## ACTION ITEM
What you return should match the data below exactly, with every entry reproduced.

## DATA TO EXAMINE
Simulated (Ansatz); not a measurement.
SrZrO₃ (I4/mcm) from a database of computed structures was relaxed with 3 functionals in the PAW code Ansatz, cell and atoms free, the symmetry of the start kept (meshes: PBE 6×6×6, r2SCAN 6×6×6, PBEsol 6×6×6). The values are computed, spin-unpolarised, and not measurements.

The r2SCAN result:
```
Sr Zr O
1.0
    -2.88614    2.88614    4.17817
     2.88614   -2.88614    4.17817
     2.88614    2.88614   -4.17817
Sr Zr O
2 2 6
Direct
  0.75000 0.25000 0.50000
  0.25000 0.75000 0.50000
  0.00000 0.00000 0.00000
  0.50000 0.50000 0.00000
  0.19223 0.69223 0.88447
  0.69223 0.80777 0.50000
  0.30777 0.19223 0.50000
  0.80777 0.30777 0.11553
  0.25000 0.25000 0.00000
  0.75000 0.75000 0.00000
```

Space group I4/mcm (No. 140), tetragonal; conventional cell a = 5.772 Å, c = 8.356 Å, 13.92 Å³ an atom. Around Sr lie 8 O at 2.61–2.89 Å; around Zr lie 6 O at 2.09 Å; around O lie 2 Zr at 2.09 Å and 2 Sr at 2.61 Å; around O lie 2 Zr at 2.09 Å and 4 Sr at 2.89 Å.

## EXERCISE RESPONSE
Simulated (Ansatz); not a measurement.
SrZrO₃ (I4/mcm) from a database of computed structures was relaxed with 3 functionals in the PAW code Ansatz, cell and atoms free, the symmetry of the start kept (meshes: PBE 6×6×6, r2SCAN 6×6×6, PBEsol 6×6×6). The values are computed, spin-unpolarised, and not measurements.

The r2SCAN result:
```
Sr Zr O
1.0
    -2.88614    2.88614    4.17817
     2.88614   -2.88614    4.17817
     2.88614    2.88614   -4.17817
Sr Zr O
2 2 6
Direct
  0.75000 0.25000 0.50000
  0.25000 0.75000 0.50000
  0.00000 0.00000 0.00000
  0.50000 0.50000 0.00000
  0.19223 0.69223 0.88447
  0.69223 0.80777 0.50000
  0.30777 0.19223 0.50000
  0.80777 0.30777 0.11553
  0.25000 0.25000 0.00000
  0.75000 0.75000 0.00000
```

Space group I4/mcm (No. 140), tetragonal; conventional cell a = 5.772 Å, c = 8.356 Å, 13.92 Å³ an atom. Around Sr lie 8 O at 2.61–2.89 Å; around Zr lie 6 O at 2.09 Å; around O lie 2 Zr at 2.09 Å and 2 Sr at 2.61 Å; around O lie 2 Zr at 2.09 Å and 4 Sr at 2.89 Å.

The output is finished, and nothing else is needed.